—————

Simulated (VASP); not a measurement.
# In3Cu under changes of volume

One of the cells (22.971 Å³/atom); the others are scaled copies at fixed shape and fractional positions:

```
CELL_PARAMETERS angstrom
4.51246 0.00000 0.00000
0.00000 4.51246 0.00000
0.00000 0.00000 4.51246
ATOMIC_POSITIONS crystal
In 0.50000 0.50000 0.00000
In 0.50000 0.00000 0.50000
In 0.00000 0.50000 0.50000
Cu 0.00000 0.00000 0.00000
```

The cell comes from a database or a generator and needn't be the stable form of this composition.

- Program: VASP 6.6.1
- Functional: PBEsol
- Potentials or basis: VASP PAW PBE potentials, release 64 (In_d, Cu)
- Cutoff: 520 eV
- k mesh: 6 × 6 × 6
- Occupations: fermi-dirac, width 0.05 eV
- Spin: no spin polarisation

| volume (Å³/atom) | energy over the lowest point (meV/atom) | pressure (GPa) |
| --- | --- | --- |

—————

- [Task item]: Copy exactly the lines that run from the first line of the data to the line containing "- Program: VASP 6.6.1", please, with both ends included and nothing else.

- [Written reply]:
Simulated (VASP); not a measurement.
# In3Cu under changes of volume

One of the cells (22.971 Å³/atom); the others are scaled copies at fixed shape and fractional positions:

```
CELL_PARAMETERS angstrom
4.51246 0.00000 0.00000
0.00000 4.51246 0.00000
0.00000 0.00000 4.51246
ATOMIC_POSITIONS crystal
In 0.50000 0.50000 0.00000
In 0.50000 0.00000 0.50000
In 0.00000 0.50000 0.50000
Cu 0.00000 0.00000 0.00000
```

The cell comes from a database or a generator and needn't be the stable form of this composition.

- Program: VASP 6.6.1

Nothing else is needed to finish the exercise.